_Assigned task_. Using the records below, repeat exactly the lines from the one holding "## 1. Set-up" through the one holding "The cell holds", both ends included, and no others.

_Material provided_.
....

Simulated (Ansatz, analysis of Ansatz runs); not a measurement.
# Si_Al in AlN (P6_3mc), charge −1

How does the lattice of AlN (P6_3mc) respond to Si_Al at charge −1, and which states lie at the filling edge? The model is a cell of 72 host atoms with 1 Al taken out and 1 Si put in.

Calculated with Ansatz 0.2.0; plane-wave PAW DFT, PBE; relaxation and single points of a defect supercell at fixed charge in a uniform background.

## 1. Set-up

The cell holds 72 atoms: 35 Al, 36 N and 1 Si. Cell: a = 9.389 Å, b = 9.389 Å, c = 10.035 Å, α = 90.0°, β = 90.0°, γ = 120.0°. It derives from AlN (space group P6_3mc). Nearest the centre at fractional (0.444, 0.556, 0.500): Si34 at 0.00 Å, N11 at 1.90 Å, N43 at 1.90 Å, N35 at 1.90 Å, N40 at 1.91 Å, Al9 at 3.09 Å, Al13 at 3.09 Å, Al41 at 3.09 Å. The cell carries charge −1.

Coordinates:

....

_Answer section_.
## 1. Set-up

The cell holds 72 atoms: 35 Al, 36 N and 1 Si. Cell: a = 9.389 Å, b = 9.389 Å, c = 10.035 Å, α = 90.0°, β = 90.0°, γ = 120.0°. It derives from AlN (space group P6_3mc). Nearest the centre at fractional (0.444, 0.556, 0.500): Si34 at 0.00 Å, N11 at 1.90 Å, N43 at 1.90 Å, N35 at 1.90 Å, N40 at 1.91 Å, Al9 at 3.09 Å, Al13 at 3.09 Å, Al41 at 3.09 Å. The cell carries charge −1.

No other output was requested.